**Work instruction**
Using the data below, please return every line exactly as given.

START Supplied data

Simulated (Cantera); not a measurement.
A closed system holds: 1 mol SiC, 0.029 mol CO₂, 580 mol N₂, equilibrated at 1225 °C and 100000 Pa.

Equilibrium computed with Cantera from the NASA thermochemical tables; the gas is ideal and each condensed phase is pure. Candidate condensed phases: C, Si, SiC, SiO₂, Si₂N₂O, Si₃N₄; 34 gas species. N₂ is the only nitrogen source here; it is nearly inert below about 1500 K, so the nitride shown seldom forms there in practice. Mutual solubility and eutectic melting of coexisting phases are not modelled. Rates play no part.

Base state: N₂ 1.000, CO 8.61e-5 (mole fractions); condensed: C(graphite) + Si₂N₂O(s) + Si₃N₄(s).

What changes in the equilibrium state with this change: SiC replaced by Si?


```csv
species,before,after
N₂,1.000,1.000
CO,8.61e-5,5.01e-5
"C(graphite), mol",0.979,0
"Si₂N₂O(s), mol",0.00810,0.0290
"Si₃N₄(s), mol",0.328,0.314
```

END Supplied data

**Task answer**
Simulated (Cantera); not a measurement.
A closed system holds: 1 mol SiC, 0.029 mol CO₂, 580 mol N₂, equilibrated at 1225 °C and 100000 Pa.

Equilibrium computed with Cantera from the NASA thermochemical tables; the gas is ideal and each condensed phase is pure. Candidate condensed phases: C, Si, SiC, SiO₂, Si₂N₂O, Si₃N₄; 34 gas species. N₂ is the only nitrogen source here; it is nearly inert below about 1500 K, so the nitride shown seldom forms there in practice. Mutual solubility and eutectic melting of coexisting phases are not modelled. Rates play no part.

Base state: N₂ 1.000, CO 8.61e-5 (mole fractions); condensed: C(graphite) + Si₂N₂O(s) + Si₃N₄(s).

What changes in the equilibrium state with this change: SiC replaced by Si?


```csv
species,before,after
N₂,1.000,1.000
CO,8.61e-5,5.01e-5
"C(graphite), mol",0.979,0
"Si₂N₂O(s), mol",0.00810,0.0290
"Si₃N₄(s), mol",0.328,0.314
```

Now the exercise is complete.